####

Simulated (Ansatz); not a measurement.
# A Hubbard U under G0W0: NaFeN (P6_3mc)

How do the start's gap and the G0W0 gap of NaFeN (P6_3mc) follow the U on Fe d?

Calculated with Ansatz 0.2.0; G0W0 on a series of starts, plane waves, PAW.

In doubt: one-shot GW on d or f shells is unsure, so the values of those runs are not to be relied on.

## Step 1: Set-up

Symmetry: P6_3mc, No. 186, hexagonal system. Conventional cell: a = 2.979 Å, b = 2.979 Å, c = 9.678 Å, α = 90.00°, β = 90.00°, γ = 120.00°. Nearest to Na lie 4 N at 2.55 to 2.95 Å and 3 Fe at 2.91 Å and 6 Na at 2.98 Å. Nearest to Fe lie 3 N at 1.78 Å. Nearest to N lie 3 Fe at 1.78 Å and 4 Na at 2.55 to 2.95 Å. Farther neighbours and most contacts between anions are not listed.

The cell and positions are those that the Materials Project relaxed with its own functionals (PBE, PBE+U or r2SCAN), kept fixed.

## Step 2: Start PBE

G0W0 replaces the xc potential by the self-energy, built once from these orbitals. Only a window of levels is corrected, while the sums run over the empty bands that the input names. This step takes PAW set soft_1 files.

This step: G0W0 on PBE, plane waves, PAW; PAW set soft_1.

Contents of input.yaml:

####

» **Required action**
Every entry shown above should be transcribed without alteration.

» **Exercise answer**
Simulated (Ansatz); not a measurement.
# A Hubbard U under G0W0: NaFeN (P6_3mc)

How do the start's gap and the G0W0 gap of NaFeN (P6_3mc) follow the U on Fe d?

Calculated with Ansatz 0.2.0; G0W0 on a series of starts, plane waves, PAW.

In doubt: one-shot GW on d or f shells is unsure, so the values of those runs are not to be relied on.

## Step 1: Set-up

Symmetry: P6_3mc, No. 186, hexagonal system. Conventional cell: a = 2.979 Å, b = 2.979 Å, c = 9.678 Å, α = 90.00°, β = 90.00°, γ = 120.00°. Nearest to Na lie 4 N at 2.55 to 2.95 Å and 3 Fe at 2.91 Å and 6 Na at 2.98 Å. Nearest to Fe lie 3 N at 1.78 Å. Nearest to N lie 3 Fe at 1.78 Å and 4 Na at 2.55 to 2.95 Å. Farther neighbours and most contacts between anions are not listed.

The cell and positions are those that the Materials Project relaxed with its own functionals (PBE, PBE+U or r2SCAN), kept fixed.

## Step 2: Start PBE

G0W0 replaces the xc potential by the self-energy, built once from these orbitals. Only a window of levels is corrected, while the sums run over the empty bands that the input names. This step takes PAW set soft_1 files.

This step: G0W0 on PBE, plane waves, PAW; PAW set soft_1.

Contents of input.yaml:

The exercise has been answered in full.